Listed records:
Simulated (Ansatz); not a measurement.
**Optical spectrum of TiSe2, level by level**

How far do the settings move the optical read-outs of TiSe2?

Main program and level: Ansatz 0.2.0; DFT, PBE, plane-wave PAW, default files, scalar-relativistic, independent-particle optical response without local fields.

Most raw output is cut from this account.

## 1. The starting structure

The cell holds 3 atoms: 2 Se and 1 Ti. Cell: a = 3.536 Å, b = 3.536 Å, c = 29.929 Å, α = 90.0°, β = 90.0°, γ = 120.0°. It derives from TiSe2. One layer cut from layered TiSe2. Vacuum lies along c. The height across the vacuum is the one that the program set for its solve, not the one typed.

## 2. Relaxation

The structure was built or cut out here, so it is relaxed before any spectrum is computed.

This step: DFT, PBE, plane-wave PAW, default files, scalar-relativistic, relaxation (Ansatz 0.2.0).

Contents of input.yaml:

Work task:
Go through the material above line by line and copy it exactly.

Solution:
Simulated (Ansatz); not a measurement.
**Optical spectrum of TiSe2, level by level**

How far do the settings move the optical read-outs of TiSe2?

Main program and level: Ansatz 0.2.0; DFT, PBE, plane-wave PAW, default files, scalar-relativistic, independent-particle optical response without local fields.

Most raw output is cut from this account.

## 1. The starting structure

The cell holds 3 atoms: 2 Se and 1 Ti. Cell: a = 3.536 Å, b = 3.536 Å, c = 29.929 Å, α = 90.0°, β = 90.0°, γ = 120.0°. It derives from TiSe2. One layer cut from layered TiSe2. Vacuum lies along c. The height across the vacuum is the one that the program set for its solve, not the one typed.

## 2. Relaxation

The structure was built or cut out here, so it is relaxed before any spectrum is computed.

This step: DFT, PBE, plane-wave PAW, default files, scalar-relativistic, relaxation (Ansatz 0.2.0).

Contents of input.yaml:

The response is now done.